::::::

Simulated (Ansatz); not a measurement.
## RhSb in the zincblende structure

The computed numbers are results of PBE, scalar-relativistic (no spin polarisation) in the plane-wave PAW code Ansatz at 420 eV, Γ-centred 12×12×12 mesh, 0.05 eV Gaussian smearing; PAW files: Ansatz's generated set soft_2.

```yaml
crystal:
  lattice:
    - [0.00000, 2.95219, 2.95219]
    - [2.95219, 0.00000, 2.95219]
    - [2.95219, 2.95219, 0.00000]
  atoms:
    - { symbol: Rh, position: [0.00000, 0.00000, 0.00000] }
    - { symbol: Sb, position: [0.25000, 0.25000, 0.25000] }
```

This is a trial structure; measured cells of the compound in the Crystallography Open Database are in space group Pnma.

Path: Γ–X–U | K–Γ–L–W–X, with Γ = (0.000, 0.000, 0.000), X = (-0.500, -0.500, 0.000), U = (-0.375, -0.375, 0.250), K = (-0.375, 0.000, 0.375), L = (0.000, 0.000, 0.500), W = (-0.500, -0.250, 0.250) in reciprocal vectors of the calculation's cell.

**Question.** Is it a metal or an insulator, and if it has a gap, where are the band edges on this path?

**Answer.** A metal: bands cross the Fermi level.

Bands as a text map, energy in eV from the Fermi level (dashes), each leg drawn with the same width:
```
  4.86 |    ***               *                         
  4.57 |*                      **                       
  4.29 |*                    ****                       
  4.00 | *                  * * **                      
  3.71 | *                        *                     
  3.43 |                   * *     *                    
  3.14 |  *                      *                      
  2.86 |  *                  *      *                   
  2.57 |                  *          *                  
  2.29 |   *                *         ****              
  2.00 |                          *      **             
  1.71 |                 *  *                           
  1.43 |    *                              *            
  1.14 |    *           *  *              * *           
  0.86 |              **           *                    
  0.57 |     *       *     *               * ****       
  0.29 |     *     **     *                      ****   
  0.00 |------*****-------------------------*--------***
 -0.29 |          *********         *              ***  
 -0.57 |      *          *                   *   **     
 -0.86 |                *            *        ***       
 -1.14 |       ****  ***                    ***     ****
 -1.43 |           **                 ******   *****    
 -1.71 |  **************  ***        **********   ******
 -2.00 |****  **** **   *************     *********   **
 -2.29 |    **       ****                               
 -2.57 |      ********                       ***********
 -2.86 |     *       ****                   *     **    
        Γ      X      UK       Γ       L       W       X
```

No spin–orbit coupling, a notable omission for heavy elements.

::::::

Every line above from the line with "## RhSb in the zincblende structure" to the line with "This is a trial", both included, must be reproduced exactly, and no other line may appear.

## RhSb in the zincblende structure

The computed numbers are results of PBE, scalar-relativistic (no spin polarisation) in the plane-wave PAW code Ansatz at 420 eV, Γ-centred 12×12×12 mesh, 0.05 eV Gaussian smearing; PAW files: Ansatz's generated set soft_2.

```yaml
crystal:
  lattice:
    - [0.00000, 2.95219, 2.95219]
    - [2.95219, 0.00000, 2.95219]
    - [2.95219, 2.95219, 0.00000]
  atoms:
    - { symbol: Rh, position: [0.00000, 0.00000, 0.00000] }
    - { symbol: Sb, position: [0.25000, 0.25000, 0.25000] }
```

This is a trial structure; measured cells of the compound in the Crystallography Open Database are in space group Pnma.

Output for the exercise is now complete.